When the line containing "the relaxed one?" is found in the data below, copy it and each line after it through the line containing "behind the change.", exactly and with no others.

---+---

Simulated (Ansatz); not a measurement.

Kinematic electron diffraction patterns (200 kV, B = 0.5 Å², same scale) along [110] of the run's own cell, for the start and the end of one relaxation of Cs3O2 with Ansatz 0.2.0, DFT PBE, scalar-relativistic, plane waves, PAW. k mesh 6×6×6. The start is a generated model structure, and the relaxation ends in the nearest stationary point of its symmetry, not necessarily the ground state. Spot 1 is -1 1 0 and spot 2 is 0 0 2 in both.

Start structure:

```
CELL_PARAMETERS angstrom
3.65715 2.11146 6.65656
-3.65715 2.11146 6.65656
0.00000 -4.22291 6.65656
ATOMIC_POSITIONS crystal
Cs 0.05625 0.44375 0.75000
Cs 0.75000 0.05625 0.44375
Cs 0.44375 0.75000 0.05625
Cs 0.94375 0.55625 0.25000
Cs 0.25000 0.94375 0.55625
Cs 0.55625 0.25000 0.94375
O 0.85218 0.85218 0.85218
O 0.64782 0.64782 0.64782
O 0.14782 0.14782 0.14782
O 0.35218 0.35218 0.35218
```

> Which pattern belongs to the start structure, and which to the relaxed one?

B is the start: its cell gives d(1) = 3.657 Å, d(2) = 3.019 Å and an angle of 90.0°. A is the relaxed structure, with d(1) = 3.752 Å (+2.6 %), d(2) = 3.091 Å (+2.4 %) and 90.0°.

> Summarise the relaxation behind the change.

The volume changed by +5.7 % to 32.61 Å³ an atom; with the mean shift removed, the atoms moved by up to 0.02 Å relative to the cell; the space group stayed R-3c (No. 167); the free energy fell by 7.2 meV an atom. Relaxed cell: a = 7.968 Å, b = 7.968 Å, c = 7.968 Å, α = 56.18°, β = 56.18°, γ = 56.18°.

---+---

* Written response *
> Which pattern belongs to the start structure, and which to the relaxed one?

B is the start: its cell gives d(1) = 3.657 Å, d(2) = 3.019 Å and an angle of 90.0°. A is the relaxed structure, with d(1) = 3.752 Å (+2.6 %), d(2) = 3.091 Å (+2.4 %) and 90.0°.

> Summarise the relaxation behind the change.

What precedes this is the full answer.